**Work instruction**: For this listing, the lines between the one holding "Method: DFT PBE, scalar-relativistic, plane" and the one holding "The structure is", inclusive, must be set down exactly.

**Supplied entries**:
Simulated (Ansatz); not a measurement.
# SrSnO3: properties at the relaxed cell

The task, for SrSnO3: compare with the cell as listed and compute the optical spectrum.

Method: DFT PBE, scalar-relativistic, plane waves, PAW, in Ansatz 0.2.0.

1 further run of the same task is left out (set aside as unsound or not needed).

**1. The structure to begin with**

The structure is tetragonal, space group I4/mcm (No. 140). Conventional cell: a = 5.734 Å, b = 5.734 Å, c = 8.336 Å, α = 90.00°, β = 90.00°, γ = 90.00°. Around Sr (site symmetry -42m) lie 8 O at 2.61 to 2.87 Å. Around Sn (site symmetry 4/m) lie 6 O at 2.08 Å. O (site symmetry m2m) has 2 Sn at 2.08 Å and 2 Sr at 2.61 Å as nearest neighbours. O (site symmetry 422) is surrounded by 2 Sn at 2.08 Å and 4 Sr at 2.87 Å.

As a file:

**Response**:
Method: DFT PBE, scalar-relativistic, plane waves, PAW, in Ansatz 0.2.0.

1 further run of the same task is left out (set aside as unsound or not needed).

**1. The structure to begin with**

The structure is tetragonal, space group I4/mcm (No. 140). Conventional cell: a = 5.734 Å, b = 5.734 Å, c = 8.336 Å, α = 90.00°, β = 90.00°, γ = 90.00°. Around Sr (site symmetry -42m) lie 8 O at 2.61 to 2.87 Å. Around Sn (site symmetry 4/m) lie 6 O at 2.08 Å. O (site symmetry m2m) has 2 Sn at 2.08 Å and 2 Sr at 2.61 Å as nearest neighbours. O (site symmetry 422) is surrounded by 2 Sn at 2.08 Å and 4 Sr at 2.87 Å.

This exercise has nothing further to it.